> **ACTION ITEM**:
Repeat exactly, please, the opening lines of the data below, through and including the line where "[1.0, 0.0] μB" sits.

···
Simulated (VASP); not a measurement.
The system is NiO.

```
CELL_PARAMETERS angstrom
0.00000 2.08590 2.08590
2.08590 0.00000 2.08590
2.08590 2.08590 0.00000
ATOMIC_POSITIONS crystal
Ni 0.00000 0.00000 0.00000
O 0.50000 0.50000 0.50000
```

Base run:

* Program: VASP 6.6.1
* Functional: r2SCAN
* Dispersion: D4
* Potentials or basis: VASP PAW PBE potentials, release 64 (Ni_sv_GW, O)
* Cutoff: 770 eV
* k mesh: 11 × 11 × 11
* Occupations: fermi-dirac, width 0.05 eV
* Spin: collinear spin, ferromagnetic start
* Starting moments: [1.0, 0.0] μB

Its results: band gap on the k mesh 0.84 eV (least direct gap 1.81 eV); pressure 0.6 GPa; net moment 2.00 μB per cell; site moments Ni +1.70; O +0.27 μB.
···

> **WRITTEN REPLY**:
Simulated (VASP); not a measurement.
The system is NiO.

```
CELL_PARAMETERS angstrom
0.00000 2.08590 2.08590
2.08590 0.00000 2.08590
2.08590 2.08590 0.00000
ATOMIC_POSITIONS crystal
Ni 0.00000 0.00000 0.00000
O 0.50000 0.50000 0.50000
```

Base run:

* Program: VASP 6.6.1
* Functional: r2SCAN
* Dispersion: D4
* Potentials or basis: VASP PAW PBE potentials, release 64 (Ni_sv_GW, O)
* Cutoff: 770 eV
* k mesh: 11 × 11 × 11
* Occupations: fermi-dirac, width 0.05 eV
* Spin: collinear spin, ferromagnetic start
* Starting moments: [1.0, 0.0] μB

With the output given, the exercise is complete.